───── SOURCE MATERIAL ─────

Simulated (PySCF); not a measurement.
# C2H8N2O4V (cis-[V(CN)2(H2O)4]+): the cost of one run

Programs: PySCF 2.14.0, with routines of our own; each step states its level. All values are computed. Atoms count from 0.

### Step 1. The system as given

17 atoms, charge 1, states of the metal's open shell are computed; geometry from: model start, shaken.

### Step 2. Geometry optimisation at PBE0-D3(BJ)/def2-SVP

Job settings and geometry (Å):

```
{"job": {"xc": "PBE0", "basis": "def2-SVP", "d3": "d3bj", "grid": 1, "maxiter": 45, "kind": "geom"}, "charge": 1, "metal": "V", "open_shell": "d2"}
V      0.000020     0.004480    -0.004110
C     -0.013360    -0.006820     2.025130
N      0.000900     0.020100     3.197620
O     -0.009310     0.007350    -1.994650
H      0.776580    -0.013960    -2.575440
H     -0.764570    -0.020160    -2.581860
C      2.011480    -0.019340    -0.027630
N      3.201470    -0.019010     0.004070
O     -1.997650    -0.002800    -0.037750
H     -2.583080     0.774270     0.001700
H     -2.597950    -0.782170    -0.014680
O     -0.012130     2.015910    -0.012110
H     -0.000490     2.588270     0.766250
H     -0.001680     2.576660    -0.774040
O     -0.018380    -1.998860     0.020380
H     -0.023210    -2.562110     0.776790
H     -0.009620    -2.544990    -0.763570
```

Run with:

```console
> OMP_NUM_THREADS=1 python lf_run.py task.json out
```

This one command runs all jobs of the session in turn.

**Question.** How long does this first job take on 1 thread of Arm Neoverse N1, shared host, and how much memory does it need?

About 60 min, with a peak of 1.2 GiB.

─────

TASK ITEM ▸
Stopping at the line containing "17 atoms, charge", please repeat exactly every line from the very start of the entries, that line included, and nothing more.

EXERCISE RESPONSE ▸
Simulated (PySCF); not a measurement.
# C2H8N2O4V (cis-[V(CN)2(H2O)4]+): the cost of one run

Programs: PySCF 2.14.0, with routines of our own; each step states its level. All values are computed. Atoms count from 0.

### Step 1. The system as given

17 atoms, charge 1, states of the metal's open shell are computed; geometry from: model start, shaken.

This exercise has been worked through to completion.